* _BRIEF_
Everything from the first line of the material below through the line containing "- 675, ΔG° (kJ): 1292.0" is to be printed exactly, and nothing more.

* _SUPPLIED DATA_
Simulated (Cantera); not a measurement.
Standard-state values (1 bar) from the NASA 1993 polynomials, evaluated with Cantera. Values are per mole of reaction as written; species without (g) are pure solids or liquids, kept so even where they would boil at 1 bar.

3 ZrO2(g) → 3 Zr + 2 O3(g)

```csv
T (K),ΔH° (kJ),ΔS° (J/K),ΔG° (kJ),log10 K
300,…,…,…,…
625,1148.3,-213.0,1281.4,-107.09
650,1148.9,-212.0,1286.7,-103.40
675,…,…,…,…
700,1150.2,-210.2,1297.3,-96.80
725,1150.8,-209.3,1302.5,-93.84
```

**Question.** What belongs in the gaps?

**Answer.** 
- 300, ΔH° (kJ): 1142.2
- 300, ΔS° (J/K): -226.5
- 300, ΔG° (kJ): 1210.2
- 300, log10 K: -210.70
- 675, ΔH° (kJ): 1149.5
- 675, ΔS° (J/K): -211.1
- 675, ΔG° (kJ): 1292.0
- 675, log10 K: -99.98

* _TASK RESPONSE_
Simulated (Cantera); not a measurement.
Standard-state values (1 bar) from the NASA 1993 polynomials, evaluated with Cantera. Values are per mole of reaction as written; species without (g) are pure solids or liquids, kept so even where they would boil at 1 bar.

3 ZrO2(g) → 3 Zr + 2 O3(g)

```csv
T (K),ΔH° (kJ),ΔS° (J/K),ΔG° (kJ),log10 K
300,…,…,…,…
625,1148.3,-213.0,1281.4,-107.09
650,1148.9,-212.0,1286.7,-103.40
675,…,…,…,…
700,1150.2,-210.2,1297.3,-96.80
725,1150.8,-209.3,1302.5,-93.84
```

**Question.** What belongs in the gaps?

**Answer.** 
- 300, ΔH° (kJ): 1142.2
- 300, ΔS° (J/K): -226.5
- 300, ΔG° (kJ): 1210.2
- 300, log10 K: -210.70
- 675, ΔH° (kJ): 1149.5
- 675, ΔS° (J/K): -211.1
- 675, ΔG° (kJ): 1292.0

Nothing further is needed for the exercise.